Task item: The line containing "Given the formula" marks the end, so write out exactly every line from the top of the entries below through that one.

Dataset content:

____________

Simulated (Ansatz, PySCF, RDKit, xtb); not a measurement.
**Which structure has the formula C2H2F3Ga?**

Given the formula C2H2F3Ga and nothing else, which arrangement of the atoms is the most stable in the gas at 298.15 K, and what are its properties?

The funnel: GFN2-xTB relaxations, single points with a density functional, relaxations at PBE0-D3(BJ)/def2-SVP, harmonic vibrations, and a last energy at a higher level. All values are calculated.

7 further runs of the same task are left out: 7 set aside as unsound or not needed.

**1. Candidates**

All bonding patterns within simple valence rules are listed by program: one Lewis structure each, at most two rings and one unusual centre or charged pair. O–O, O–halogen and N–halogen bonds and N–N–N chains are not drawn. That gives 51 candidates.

____________

Task response:
Simulated (Ansatz, PySCF, RDKit, xtb); not a measurement.
**Which structure has the formula C2H2F3Ga?**

Given the formula C2H2F3Ga and nothing else, which arrangement of the atoms is the most stable in the gas at 298.15 K, and what are its properties?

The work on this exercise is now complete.